### Activity
In the entries below, find the line with "# Tl: how much" and print exactly every line from there up to and including the line with "Aim: hold the", with no other lines.

### Excerpted records
*** Block opens ***

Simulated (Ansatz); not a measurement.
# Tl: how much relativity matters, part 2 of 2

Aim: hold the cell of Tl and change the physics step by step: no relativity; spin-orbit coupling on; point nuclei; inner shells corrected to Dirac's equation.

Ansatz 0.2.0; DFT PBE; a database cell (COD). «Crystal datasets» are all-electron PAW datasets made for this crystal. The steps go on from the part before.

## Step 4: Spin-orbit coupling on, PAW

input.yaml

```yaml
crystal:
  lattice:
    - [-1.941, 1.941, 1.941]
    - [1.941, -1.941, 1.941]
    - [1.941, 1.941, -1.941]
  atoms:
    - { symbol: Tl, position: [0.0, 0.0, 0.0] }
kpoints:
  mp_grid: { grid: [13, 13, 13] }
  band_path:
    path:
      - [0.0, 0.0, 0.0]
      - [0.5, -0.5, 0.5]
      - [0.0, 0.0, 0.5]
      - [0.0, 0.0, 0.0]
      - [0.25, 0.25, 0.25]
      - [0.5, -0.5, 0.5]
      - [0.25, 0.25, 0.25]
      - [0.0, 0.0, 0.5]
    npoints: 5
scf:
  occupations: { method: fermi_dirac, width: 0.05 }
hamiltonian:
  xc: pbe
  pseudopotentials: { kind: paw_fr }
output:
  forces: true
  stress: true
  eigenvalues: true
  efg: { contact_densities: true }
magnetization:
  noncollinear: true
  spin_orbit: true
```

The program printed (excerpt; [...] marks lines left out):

*** Block closes ***

### Exercise response
# Tl: how much relativity matters, part 2 of 2

Aim: hold the cell of Tl and change the physics step by step: no relativity; spin-orbit coupling on; point nuclei; inner shells corrected to Dirac's equation.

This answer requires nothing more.